> [WORK TASK]
Below are some records. Print exactly the lines between the one holding "Aim: how closely" and the one holding "The same cell, functional and mesh", inclusive, and nothing else.

DATA FOR ANALYSIS Block Start

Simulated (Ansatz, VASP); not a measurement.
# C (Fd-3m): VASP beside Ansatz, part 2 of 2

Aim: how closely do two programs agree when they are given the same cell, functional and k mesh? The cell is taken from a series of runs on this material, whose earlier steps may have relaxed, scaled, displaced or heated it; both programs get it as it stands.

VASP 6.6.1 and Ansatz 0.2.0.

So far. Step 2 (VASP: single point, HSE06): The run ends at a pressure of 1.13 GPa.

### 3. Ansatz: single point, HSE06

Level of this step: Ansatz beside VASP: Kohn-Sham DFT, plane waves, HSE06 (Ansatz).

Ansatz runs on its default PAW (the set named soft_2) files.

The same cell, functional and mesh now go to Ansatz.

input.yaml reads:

DATA FOR ANALYSIS Block End

> [WRITTEN SOLUTION]
Aim: how closely do two programs agree when they are given the same cell, functional and k mesh? The cell is taken from a series of runs on this material, whose earlier steps may have relaxed, scaled, displaced or heated it; both programs get it as it stands.

VASP 6.6.1 and Ansatz 0.2.0.

So far. Step 2 (VASP: single point, HSE06): The run ends at a pressure of 1.13 GPa.

### 3. Ansatz: single point, HSE06

Level of this step: Ansatz beside VASP: Kohn-Sham DFT, plane waves, HSE06 (Ansatz).

Ansatz runs on its default PAW (the set named soft_2) files.

The same cell, functional and mesh now go to Ansatz.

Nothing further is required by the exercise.